The listing below should be written out exactly; please include all of it.

Start of Block

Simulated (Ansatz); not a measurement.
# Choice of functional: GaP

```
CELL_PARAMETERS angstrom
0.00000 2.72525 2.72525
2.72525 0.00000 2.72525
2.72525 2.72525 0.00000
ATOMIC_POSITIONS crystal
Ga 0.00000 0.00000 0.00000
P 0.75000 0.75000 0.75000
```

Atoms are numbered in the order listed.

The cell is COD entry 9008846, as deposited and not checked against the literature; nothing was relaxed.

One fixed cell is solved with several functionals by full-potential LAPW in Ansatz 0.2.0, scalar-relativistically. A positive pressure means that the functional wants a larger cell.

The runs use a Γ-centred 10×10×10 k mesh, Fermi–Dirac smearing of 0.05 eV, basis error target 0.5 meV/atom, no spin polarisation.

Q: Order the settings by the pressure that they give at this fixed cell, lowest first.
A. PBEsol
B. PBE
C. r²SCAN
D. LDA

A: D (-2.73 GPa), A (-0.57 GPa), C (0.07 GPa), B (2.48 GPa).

End of Block

[Written reply]:
Simulated (Ansatz); not a measurement.
# Choice of functional: GaP

```
CELL_PARAMETERS angstrom
0.00000 2.72525 2.72525
2.72525 0.00000 2.72525
2.72525 2.72525 0.00000
ATOMIC_POSITIONS crystal
Ga 0.00000 0.00000 0.00000
P 0.75000 0.75000 0.75000
```

Atoms are numbered in the order listed.

The cell is COD entry 9008846, as deposited and not checked against the literature; nothing was relaxed.

One fixed cell is solved with several functionals by full-potential LAPW in Ansatz 0.2.0, scalar-relativistically. A positive pressure means that the functional wants a larger cell.

The runs use a Γ-centred 10×10×10 k mesh, Fermi–Dirac smearing of 0.05 eV, basis error target 0.5 meV/atom, no spin polarisation.

Q: Order the settings by the pressure that they give at this fixed cell, lowest first.
A. PBEsol
B. PBE
C. r²SCAN
D. LDA

A: D (-2.73 GPa), A (-0.57 GPa), C (0.07 GPa), B (2.48 GPa).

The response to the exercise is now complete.